_Assignment_
Return the entries in their entirety, precisely as given.

_Data shown_
◆ ◆ ◆

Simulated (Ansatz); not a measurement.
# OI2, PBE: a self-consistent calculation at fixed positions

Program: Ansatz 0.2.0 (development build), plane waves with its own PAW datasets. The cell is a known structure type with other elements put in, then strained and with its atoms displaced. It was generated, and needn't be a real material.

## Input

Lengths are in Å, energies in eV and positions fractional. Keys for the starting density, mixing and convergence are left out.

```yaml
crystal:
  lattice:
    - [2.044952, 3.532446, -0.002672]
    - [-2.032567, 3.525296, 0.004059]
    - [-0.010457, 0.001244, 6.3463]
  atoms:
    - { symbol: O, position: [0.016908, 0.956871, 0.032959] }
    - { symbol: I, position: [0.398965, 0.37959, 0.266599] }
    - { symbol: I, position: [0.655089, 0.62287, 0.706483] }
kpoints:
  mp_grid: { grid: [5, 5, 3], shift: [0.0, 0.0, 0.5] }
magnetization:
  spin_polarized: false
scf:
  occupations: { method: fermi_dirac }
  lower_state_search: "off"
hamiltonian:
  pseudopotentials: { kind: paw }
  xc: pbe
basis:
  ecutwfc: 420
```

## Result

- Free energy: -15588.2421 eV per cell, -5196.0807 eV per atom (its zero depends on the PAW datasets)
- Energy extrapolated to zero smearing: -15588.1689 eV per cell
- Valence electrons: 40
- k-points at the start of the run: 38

◆ ◆ ◆

_Exercise solution_
Simulated (Ansatz); not a measurement.
# OI2, PBE: a self-consistent calculation at fixed positions

Program: Ansatz 0.2.0 (development build), plane waves with its own PAW datasets. The cell is a known structure type with other elements put in, then strained and with its atoms displaced. It was generated, and needn't be a real material.

## Input

Lengths are in Å, energies in eV and positions fractional. Keys for the starting density, mixing and convergence are left out.

```yaml
crystal:
  lattice:
    - [2.044952, 3.532446, -0.002672]
    - [-2.032567, 3.525296, 0.004059]
    - [-0.010457, 0.001244, 6.3463]
  atoms:
    - { symbol: O, position: [0.016908, 0.956871, 0.032959] }
    - { symbol: I, position: [0.398965, 0.37959, 0.266599] }
    - { symbol: I, position: [0.655089, 0.62287, 0.706483] }
kpoints:
  mp_grid: { grid: [5, 5, 3], shift: [0.0, 0.0, 0.5] }
magnetization:
  spin_polarized: false
scf:
  occupations: { method: fermi_dirac }
  lower_state_search: "off"
hamiltonian:
  pseudopotentials: { kind: paw }
  xc: pbe
basis:
  ecutwfc: 420
```

## Result

- Free energy: -15588.2421 eV per cell, -5196.0807 eV per atom (its zero depends on the PAW datasets)
- Energy extrapolated to zero smearing: -15588.1689 eV per cell
- Valence electrons: 40
- k-points at the start of the run: 38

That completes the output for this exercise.